- **ACTION ITEM**: This exercise requires every record to be repeated exactly.

- **LISTED RECORDS**:
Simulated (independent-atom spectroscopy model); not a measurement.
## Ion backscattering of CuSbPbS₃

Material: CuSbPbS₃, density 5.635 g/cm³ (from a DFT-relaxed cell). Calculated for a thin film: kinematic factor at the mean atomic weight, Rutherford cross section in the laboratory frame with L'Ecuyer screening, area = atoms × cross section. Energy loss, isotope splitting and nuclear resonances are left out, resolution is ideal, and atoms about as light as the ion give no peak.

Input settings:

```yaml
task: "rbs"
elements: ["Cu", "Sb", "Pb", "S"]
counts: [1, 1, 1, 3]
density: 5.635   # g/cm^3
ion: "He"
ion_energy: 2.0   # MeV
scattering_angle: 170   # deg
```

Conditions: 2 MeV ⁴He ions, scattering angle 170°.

- **WRITTEN RESPONSE**:
Simulated (independent-atom spectroscopy model); not a measurement.
## Ion backscattering of CuSbPbS₃

Material: CuSbPbS₃, density 5.635 g/cm³ (from a DFT-relaxed cell). Calculated for a thin film: kinematic factor at the mean atomic weight, Rutherford cross section in the laboratory frame with L'Ecuyer screening, area = atoms × cross section. Energy loss, isotope splitting and nuclear resonances are left out, resolution is ideal, and atoms about as light as the ion give no peak.

Input settings:

```yaml
task: "rbs"
elements: ["Cu", "Sb", "Pb", "S"]
counts: [1, 1, 1, 3]
density: 5.635   # g/cm^3
ion: "He"
ion_energy: 2.0   # MeV
scattering_angle: 170   # deg
```

Conditions: 2 MeV ⁴He ions, scattering angle 170°.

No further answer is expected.